— ASSIGNMENT —
A verbatim repeat of the records beneath this line is needed.

*** Opening of INFORMATION SUPPLIED ***
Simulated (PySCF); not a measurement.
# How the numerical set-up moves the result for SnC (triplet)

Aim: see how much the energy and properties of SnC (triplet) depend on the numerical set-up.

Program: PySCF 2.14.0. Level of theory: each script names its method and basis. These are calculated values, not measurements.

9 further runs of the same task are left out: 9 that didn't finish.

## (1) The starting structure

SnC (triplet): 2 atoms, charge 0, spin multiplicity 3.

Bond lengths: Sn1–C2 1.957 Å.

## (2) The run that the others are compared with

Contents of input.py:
*** Close of INFORMATION SUPPLIED ***

— ANSWER SPACE —
Simulated (PySCF); not a measurement.
# How the numerical set-up moves the result for SnC (triplet)

Aim: see how much the energy and properties of SnC (triplet) depend on the numerical set-up.

Program: PySCF 2.14.0. Level of theory: each script names its method and basis. These are calculated values, not measurements.

9 further runs of the same task are left out: 9 that didn't finish.

## (1) The starting structure

SnC (triplet): 2 atoms, charge 0, spin multiplicity 3.

Bond lengths: Sn1–C2 1.957 Å.

## (2) The run that the others are compared with

Contents of input.py:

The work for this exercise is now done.